**Work task:** Restate word for word the lines that begin the listing and end with the line holding "The structure derives".

↓

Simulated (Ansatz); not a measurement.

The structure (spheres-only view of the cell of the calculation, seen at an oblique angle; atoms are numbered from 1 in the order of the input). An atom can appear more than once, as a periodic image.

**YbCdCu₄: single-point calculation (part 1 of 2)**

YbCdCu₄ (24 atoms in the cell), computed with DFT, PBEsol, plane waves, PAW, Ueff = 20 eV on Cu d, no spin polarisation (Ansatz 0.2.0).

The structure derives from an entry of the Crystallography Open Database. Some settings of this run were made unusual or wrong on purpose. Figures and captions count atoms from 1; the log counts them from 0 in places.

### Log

↑

**Exercise solution:**
Simulated (Ansatz); not a measurement.

The structure (spheres-only view of the cell of the calculation, seen at an oblique angle; atoms are numbered from 1 in the order of the input). An atom can appear more than once, as a periodic image.

**YbCdCu₄: single-point calculation (part 1 of 2)**

YbCdCu₄ (24 atoms in the cell), computed with DFT, PBEsol, plane waves, PAW, Ueff = 20 eV on Cu d, no spin polarisation (Ansatz 0.2.0).

The structure derives from an entry of the Crystallography Open Database. Some settings of this run were made unusual or wrong on purpose. Figures and captions count atoms from 1; the log counts them from 0 in places.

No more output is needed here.